WORK ITEM: Reproduce, from the lines below, exactly the stretch that begins at the line containing "## Step 1: The system" and ends at the line containing "## Step 2: Script", both included.

Top of DATA TO EXAMINE
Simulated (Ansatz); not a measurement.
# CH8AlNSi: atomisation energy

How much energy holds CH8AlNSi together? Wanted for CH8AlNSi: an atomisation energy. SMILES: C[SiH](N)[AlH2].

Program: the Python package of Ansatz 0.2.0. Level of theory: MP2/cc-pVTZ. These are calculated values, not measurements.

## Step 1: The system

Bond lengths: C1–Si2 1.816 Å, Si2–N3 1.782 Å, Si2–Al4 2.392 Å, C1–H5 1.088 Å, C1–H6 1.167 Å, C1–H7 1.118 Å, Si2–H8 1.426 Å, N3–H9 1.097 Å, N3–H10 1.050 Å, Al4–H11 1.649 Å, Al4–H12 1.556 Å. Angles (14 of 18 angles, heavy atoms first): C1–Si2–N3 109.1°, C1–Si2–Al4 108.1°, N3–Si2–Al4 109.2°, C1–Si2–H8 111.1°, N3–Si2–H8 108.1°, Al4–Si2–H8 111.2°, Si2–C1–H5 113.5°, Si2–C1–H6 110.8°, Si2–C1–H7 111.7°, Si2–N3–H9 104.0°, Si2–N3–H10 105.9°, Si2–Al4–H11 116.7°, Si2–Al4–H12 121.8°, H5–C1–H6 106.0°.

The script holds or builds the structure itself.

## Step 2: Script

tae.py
Bottom of DATA TO EXAMINE

RESULT:
## Step 1: The system

Bond lengths: C1–Si2 1.816 Å, Si2–N3 1.782 Å, Si2–Al4 2.392 Å, C1–H5 1.088 Å, C1–H6 1.167 Å, C1–H7 1.118 Å, Si2–H8 1.426 Å, N3–H9 1.097 Å, N3–H10 1.050 Å, Al4–H11 1.649 Å, Al4–H12 1.556 Å. Angles (14 of 18 angles, heavy atoms first): C1–Si2–N3 109.1°, C1–Si2–Al4 108.1°, N3–Si2–Al4 109.2°, C1–Si2–H8 111.1°, N3–Si2–H8 108.1°, Al4–Si2–H8 111.2°, Si2–C1–H5 113.5°, Si2–C1–H6 110.8°, Si2–C1–H7 111.7°, Si2–N3–H9 104.0°, Si2–N3–H10 105.9°, Si2–Al4–H11 116.7°, Si2–Al4–H12 121.8°, H5–C1–H6 106.0°.

The script holds or builds the structure itself.

## Step 2: Script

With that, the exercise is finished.